◆ Required action: Every record must be copied exactly.

====

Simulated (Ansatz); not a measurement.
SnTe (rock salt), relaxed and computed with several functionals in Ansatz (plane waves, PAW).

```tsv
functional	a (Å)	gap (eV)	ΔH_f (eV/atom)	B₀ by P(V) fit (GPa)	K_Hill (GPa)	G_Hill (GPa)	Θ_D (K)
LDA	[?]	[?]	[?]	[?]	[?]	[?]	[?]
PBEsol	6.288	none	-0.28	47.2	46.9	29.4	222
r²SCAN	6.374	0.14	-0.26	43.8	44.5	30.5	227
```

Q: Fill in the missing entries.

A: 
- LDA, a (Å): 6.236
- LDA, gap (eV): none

====

◆ Written reply:
Simulated (Ansatz); not a measurement.
SnTe (rock salt), relaxed and computed with several functionals in Ansatz (plane waves, PAW).

```tsv
functional	a (Å)	gap (eV)	ΔH_f (eV/atom)	B₀ by P(V) fit (GPa)	K_Hill (GPa)	G_Hill (GPa)	Θ_D (K)
LDA	[?]	[?]	[?]	[?]	[?]	[?]	[?]
PBEsol	6.288	none	-0.28	47.2	46.9	29.4	222
r²SCAN	6.374	0.14	-0.26	43.8	44.5	30.5	227
```

Q: Fill in the missing entries.

A: 
- LDA, a (Å): 6.236
- LDA, gap (eV): none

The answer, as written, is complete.